***** PROVIDED MATERIAL
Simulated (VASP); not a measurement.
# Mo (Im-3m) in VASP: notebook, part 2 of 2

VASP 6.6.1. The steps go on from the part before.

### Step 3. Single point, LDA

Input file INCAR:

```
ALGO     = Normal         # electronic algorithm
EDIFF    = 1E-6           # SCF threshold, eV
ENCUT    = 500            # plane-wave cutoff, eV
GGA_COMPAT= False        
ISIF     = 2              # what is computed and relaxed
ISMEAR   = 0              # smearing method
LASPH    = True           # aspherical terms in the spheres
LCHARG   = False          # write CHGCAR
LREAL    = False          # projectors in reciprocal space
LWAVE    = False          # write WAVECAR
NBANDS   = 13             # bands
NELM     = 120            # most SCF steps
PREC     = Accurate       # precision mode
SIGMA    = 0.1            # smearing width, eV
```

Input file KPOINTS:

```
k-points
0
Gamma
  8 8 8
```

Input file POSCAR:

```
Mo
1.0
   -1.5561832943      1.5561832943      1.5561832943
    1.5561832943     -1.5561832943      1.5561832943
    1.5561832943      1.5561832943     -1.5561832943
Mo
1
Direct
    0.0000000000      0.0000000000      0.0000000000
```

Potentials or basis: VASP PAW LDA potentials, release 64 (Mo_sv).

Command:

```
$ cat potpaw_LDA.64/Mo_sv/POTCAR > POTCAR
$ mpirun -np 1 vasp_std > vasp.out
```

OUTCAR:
**********

BRIEF — The answer must hold only the lines from the first line of the data through the line bearing "Potentials or basis: VASP", returned exactly.

YOUR SOLUTION —
Simulated (VASP); not a measurement.
# Mo (Im-3m) in VASP: notebook, part 2 of 2

VASP 6.6.1. The steps go on from the part before.

### Step 3. Single point, LDA

Input file INCAR:

```
ALGO     = Normal         # electronic algorithm
EDIFF    = 1E-6           # SCF threshold, eV
ENCUT    = 500            # plane-wave cutoff, eV
GGA_COMPAT= False        
ISIF     = 2              # what is computed and relaxed
ISMEAR   = 0              # smearing method
LASPH    = True           # aspherical terms in the spheres
LCHARG   = False          # write CHGCAR
LREAL    = False          # projectors in reciprocal space
LWAVE    = False          # write WAVECAR
NBANDS   = 13             # bands
NELM     = 120            # most SCF steps
PREC     = Accurate       # precision mode
SIGMA    = 0.1            # smearing width, eV
```

Input file KPOINTS:

```
k-points
0
Gamma
  8 8 8
```

Input file POSCAR:

```
Mo
1.0
   -1.5561832943      1.5561832943      1.5561832943
    1.5561832943     -1.5561832943      1.5561832943
    1.5561832943      1.5561832943     -1.5561832943
Mo
1
Direct
    0.0000000000      0.0000000000      0.0000000000
```

Potentials or basis: VASP PAW LDA potentials, release 64 (Mo_sv).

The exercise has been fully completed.